================

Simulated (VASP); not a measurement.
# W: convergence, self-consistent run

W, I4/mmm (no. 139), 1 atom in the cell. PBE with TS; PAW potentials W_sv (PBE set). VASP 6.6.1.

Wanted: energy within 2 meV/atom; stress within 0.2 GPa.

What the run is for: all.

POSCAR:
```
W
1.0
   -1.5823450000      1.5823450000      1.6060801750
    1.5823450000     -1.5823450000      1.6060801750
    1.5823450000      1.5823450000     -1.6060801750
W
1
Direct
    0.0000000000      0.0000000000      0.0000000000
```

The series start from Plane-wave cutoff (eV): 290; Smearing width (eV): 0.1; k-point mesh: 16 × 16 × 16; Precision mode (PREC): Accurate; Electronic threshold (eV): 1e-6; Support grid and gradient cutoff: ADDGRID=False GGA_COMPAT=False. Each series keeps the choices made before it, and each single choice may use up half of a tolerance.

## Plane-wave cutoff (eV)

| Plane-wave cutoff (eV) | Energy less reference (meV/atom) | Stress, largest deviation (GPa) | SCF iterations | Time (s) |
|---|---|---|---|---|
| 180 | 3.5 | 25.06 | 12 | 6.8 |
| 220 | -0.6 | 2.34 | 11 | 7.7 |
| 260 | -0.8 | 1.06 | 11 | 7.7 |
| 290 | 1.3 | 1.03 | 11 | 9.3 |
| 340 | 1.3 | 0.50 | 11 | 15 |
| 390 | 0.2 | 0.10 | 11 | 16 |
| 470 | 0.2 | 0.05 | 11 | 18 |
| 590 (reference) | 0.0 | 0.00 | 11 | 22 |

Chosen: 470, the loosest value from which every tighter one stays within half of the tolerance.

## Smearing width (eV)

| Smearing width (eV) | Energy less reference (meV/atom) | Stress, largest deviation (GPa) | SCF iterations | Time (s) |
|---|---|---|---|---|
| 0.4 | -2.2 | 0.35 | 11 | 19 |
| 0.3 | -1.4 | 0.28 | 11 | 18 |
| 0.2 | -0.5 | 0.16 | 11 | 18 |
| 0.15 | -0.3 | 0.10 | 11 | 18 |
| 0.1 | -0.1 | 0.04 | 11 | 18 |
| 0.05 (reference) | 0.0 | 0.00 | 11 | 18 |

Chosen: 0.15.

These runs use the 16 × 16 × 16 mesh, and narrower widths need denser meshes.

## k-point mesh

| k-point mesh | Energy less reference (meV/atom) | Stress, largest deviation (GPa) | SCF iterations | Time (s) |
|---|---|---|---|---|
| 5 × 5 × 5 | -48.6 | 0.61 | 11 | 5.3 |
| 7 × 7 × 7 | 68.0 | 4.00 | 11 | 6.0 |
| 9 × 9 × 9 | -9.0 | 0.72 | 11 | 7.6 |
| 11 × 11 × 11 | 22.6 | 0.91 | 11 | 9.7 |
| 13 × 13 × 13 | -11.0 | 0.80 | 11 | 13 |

================

WORK REQUEST> Look above and return each line of the records exactly, from the very first through the line with "0.61 | 11 | 5.3 |", both included.

YOUR SOLUTION>
Simulated (VASP); not a measurement.
# W: convergence, self-consistent run

W, I4/mmm (no. 139), 1 atom in the cell. PBE with TS; PAW potentials W_sv (PBE set). VASP 6.6.1.

Wanted: energy within 2 meV/atom; stress within 0.2 GPa.

What the run is for: all.

POSCAR:
```
W
1.0
   -1.5823450000      1.5823450000      1.6060801750
    1.5823450000     -1.5823450000      1.6060801750
    1.5823450000      1.5823450000     -1.6060801750
W
1
Direct
    0.0000000000      0.0000000000      0.0000000000
```

The series start from Plane-wave cutoff (eV): 290; Smearing width (eV): 0.1; k-point mesh: 16 × 16 × 16; Precision mode (PREC): Accurate; Electronic threshold (eV): 1e-6; Support grid and gradient cutoff: ADDGRID=False GGA_COMPAT=False. Each series keeps the choices made before it, and each single choice may use up half of a tolerance.

## Plane-wave cutoff (eV)

| Plane-wave cutoff (eV) | Energy less reference (meV/atom) | Stress, largest deviation (GPa) | SCF iterations | Time (s) |
|---|---|---|---|---|
| 180 | 3.5 | 25.06 | 12 | 6.8 |
| 220 | -0.6 | 2.34 | 11 | 7.7 |
| 260 | -0.8 | 1.06 | 11 | 7.7 |
| 290 | 1.3 | 1.03 | 11 | 9.3 |
| 340 | 1.3 | 0.50 | 11 | 15 |
| 390 | 0.2 | 0.10 | 11 | 16 |
| 470 | 0.2 | 0.05 | 11 | 18 |
| 590 (reference) | 0.0 | 0.00 | 11 | 22 |

Chosen: 470, the loosest value from which every tighter one stays within half of the tolerance.

## Smearing width (eV)

| Smearing width (eV) | Energy less reference (meV/atom) | Stress, largest deviation (GPa) | SCF iterations | Time (s) |
|---|---|---|---|---|
| 0.4 | -2.2 | 0.35 | 11 | 19 |
| 0.3 | -1.4 | 0.28 | 11 | 18 |
| 0.2 | -0.5 | 0.16 | 11 | 18 |
| 0.15 | -0.3 | 0.10 | 11 | 18 |
| 0.1 | -0.1 | 0.04 | 11 | 18 |
| 0.05 (reference) | 0.0 | 0.00 | 11 | 18 |

Chosen: 0.15.

These runs use the 16 × 16 × 16 mesh, and narrower widths need denser meshes.

## k-point mesh

| k-point mesh | Energy less reference (meV/atom) | Stress, largest deviation (GPa) | SCF iterations | Time (s) |
|---|---|---|---|---|
| 5 × 5 × 5 | -48.6 | 0.61 | 11 | 5.3 |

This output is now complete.